▶ **Exercise**
When you return the data, keep each character exactly as it appears.

------------------------------------------------------------

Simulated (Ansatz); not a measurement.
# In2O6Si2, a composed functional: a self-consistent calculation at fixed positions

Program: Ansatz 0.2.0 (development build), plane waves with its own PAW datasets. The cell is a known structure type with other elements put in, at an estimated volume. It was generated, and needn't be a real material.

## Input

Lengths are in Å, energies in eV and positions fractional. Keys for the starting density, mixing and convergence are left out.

------------------------------------------------------------

▶ **Written response**
Simulated (Ansatz); not a measurement.
# In2O6Si2, a composed functional: a self-consistent calculation at fixed positions

Program: Ansatz 0.2.0 (development build), plane waves with its own PAW datasets. The cell is a known structure type with other elements put in, at an estimated volume. It was generated, and needn't be a real material.

## Input

Lengths are in Å, energies in eV and positions fractional. Keys for the starting density, mixing and convergence are left out.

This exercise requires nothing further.